* **Brief**
An exact transcription of all the data is the expected reply.

------ Raw data ------

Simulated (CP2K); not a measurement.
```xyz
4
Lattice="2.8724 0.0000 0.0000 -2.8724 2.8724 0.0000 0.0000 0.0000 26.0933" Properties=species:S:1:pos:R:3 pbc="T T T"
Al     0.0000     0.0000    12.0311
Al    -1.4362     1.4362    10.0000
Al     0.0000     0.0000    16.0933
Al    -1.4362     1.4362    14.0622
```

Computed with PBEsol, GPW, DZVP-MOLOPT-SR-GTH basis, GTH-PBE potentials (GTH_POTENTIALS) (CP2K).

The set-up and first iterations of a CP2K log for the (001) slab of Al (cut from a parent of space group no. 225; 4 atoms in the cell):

------

* **Your solution**
Simulated (CP2K); not a measurement.
```xyz
4
Lattice="2.8724 0.0000 0.0000 -2.8724 2.8724 0.0000 0.0000 0.0000 26.0933" Properties=species:S:1:pos:R:3 pbc="T T T"
Al     0.0000     0.0000    12.0311
Al    -1.4362     1.4362    10.0000
Al     0.0000     0.0000    16.0933
Al    -1.4362     1.4362    14.0622
```

Computed with PBEsol, GPW, DZVP-MOLOPT-SR-GTH basis, GTH-PBE potentials (GTH_POTENTIALS) (CP2K).

The set-up and first iterations of a CP2K log for the (001) slab of Al (cut from a parent of space group no. 225; 4 atoms in the cell):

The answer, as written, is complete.